== SUPPLIED INFORMATION ==
------

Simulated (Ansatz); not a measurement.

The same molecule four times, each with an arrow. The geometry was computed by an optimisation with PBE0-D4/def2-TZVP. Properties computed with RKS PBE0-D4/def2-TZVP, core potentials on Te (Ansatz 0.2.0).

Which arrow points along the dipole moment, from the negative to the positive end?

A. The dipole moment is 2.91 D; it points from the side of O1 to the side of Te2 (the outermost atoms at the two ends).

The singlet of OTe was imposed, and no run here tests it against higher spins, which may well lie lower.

------

== BRIEF ==
Each entry above needs to be duplicated exactly.

== RESPONSE BOX ==
Simulated (Ansatz); not a measurement.

The same molecule four times, each with an arrow. The geometry was computed by an optimisation with PBE0-D4/def2-TZVP. Properties computed with RKS PBE0-D4/def2-TZVP, core potentials on Te (Ansatz 0.2.0).

Which arrow points along the dipole moment, from the negative to the positive end?

A. The dipole moment is 2.91 D; it points from the side of O1 to the side of Te2 (the outermost atoms at the two ends).

The singlet of OTe was imposed, and no run here tests it against higher spins, which may well lie lower.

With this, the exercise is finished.